# Study material
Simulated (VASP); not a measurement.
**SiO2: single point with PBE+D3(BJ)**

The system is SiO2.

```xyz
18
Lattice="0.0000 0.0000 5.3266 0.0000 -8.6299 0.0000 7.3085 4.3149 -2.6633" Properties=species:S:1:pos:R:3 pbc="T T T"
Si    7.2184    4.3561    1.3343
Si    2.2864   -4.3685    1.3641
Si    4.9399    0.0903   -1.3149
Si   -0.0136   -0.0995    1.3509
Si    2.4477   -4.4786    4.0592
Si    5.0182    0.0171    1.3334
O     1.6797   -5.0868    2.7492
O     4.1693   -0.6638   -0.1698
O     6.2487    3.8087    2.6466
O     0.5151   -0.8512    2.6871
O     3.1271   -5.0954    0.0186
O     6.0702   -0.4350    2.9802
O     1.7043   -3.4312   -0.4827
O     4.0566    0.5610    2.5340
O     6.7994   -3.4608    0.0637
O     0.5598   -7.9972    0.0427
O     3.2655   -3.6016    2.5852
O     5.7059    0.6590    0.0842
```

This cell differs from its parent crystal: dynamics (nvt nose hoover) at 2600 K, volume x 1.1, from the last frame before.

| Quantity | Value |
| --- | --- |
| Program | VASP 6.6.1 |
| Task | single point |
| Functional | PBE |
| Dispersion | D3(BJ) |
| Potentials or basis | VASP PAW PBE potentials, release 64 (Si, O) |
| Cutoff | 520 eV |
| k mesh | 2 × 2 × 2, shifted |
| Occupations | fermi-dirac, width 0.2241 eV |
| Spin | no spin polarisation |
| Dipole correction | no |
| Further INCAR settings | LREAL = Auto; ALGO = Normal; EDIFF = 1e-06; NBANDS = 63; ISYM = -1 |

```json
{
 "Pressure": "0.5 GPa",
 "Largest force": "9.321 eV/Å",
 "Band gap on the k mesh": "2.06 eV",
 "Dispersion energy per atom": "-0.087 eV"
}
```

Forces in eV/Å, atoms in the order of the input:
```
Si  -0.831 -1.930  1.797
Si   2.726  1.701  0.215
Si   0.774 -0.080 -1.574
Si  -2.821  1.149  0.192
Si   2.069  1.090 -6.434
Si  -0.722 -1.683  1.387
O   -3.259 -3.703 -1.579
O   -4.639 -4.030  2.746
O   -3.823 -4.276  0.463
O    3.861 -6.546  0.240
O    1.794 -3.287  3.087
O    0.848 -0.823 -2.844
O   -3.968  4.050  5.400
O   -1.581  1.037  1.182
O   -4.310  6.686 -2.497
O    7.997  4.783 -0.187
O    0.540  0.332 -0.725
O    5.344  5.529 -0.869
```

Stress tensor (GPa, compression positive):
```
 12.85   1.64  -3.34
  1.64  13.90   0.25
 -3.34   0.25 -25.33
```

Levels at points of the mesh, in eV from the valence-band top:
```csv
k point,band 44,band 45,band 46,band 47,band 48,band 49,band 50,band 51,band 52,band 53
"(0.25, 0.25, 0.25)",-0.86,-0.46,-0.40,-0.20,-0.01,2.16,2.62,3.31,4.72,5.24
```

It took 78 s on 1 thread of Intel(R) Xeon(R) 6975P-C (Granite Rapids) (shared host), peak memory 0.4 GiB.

# Work request
Return the entries exactly through the "spin polarisation |" line.

# Response box
Simulated (VASP); not a measurement.
**SiO2: single point with PBE+D3(BJ)**

The system is SiO2.

```xyz
18
Lattice="0.0000 0.0000 5.3266 0.0000 -8.6299 0.0000 7.3085 4.3149 -2.6633" Properties=species:S:1:pos:R:3 pbc="T T T"
Si    7.2184    4.3561    1.3343
Si    2.2864   -4.3685    1.3641
Si    4.9399    0.0903   -1.3149
Si   -0.0136   -0.0995    1.3509
Si    2.4477   -4.4786    4.0592
Si    5.0182    0.0171    1.3334
O     1.6797   -5.0868    2.7492
O     4.1693   -0.6638   -0.1698
O     6.2487    3.8087    2.6466
O     0.5151   -0.8512    2.6871
O     3.1271   -5.0954    0.0186
O     6.0702   -0.4350    2.9802
O     1.7043   -3.4312   -0.4827
O     4.0566    0.5610    2.5340
O     6.7994   -3.4608    0.0637
O     0.5598   -7.9972    0.0427
O     3.2655   -3.6016    2.5852
O     5.7059    0.6590    0.0842
```

This cell differs from its parent crystal: dynamics (nvt nose hoover) at 2600 K, volume x 1.1, from the last frame before.

| Quantity | Value |
| --- | --- |
| Program | VASP 6.6.1 |
| Task | single point |
| Functional | PBE |
| Dispersion | D3(BJ) |
| Potentials or basis | VASP PAW PBE potentials, release 64 (Si, O) |
| Cutoff | 520 eV |
| k mesh | 2 × 2 × 2, shifted |
| Occupations | fermi-dirac, width 0.2241 eV |
| Spin | no spin polarisation |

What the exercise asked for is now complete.